> **Assigned task**
Make an exact copy of every record that follows.

> **Data excerpts**
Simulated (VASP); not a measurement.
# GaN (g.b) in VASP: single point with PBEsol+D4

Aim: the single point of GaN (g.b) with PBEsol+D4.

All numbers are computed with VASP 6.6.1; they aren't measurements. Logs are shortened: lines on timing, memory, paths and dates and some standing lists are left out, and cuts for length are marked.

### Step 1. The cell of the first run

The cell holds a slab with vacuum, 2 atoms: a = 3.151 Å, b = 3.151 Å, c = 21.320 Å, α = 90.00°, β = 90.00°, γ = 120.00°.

> **Task solution**
Simulated (VASP); not a measurement.
# GaN (g.b) in VASP: single point with PBEsol+D4

Aim: the single point of GaN (g.b) with PBEsol+D4.

All numbers are computed with VASP 6.6.1; they aren't measurements. Logs are shortened: lines on timing, memory, paths and dates and some standing lists are left out, and cuts for length are marked.

### Step 1. The cell of the first run

The cell holds a slab with vacuum, 2 atoms: a = 3.151 Å, b = 3.151 Å, c = 21.320 Å, α = 90.00°, β = 90.00°, γ = 120.00°.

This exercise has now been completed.